→ Brief: Beginning with the first line of the data below, set down each line exactly through the line that contains "The bonds build".

Start of Block

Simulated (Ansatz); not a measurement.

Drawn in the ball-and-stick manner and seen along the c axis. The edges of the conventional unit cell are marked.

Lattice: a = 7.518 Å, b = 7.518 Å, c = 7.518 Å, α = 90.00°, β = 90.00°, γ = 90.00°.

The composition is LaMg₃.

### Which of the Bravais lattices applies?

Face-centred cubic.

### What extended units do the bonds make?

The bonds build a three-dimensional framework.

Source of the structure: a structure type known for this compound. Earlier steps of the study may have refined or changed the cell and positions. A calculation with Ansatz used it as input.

End of Block

→ Written response:
Simulated (Ansatz); not a measurement.

Drawn in the ball-and-stick manner and seen along the c axis. The edges of the conventional unit cell are marked.

Lattice: a = 7.518 Å, b = 7.518 Å, c = 7.518 Å, α = 90.00°, β = 90.00°, γ = 90.00°.

The composition is LaMg₃.

### Which of the Bravais lattices applies?

Face-centred cubic.

### What extended units do the bonds make?

The bonds build a three-dimensional framework.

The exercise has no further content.